Give back exactly the lines of the data below, starting with the line that has "The system is HgS." and going on through the line that has "Measurements of this".

_ _ _

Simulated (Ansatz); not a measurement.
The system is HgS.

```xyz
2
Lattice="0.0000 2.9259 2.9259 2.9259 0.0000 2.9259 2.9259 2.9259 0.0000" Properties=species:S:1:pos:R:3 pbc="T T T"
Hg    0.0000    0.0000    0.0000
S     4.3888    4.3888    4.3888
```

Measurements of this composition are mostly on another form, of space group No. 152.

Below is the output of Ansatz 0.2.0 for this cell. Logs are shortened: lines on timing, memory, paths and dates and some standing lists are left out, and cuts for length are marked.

_ _ _

* _REPLY_:
The system is HgS.

```xyz
2
Lattice="0.0000 2.9259 2.9259 2.9259 0.0000 2.9259 2.9259 2.9259 0.0000" Properties=species:S:1:pos:R:3 pbc="T T T"
Hg    0.0000    0.0000    0.0000
S     4.3888    4.3888    4.3888
```

Measurements of this composition are mostly on another form, of space group No. 152.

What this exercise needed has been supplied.